■ **Assigned task**
Please write out, exactly, every line of the listing from its first line through the one that includes "# Cs2Zr2Cu2Se6, a".

■ **Dataset extract**
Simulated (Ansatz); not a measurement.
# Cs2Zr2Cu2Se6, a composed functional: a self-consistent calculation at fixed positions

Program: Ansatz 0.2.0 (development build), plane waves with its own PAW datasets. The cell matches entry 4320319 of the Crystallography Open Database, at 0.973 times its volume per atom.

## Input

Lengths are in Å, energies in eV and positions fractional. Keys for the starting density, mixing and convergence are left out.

■ **Answer space**
Simulated (Ansatz); not a measurement.
# Cs2Zr2Cu2Se6, a composed functional: a self-consistent calculation at fixed positions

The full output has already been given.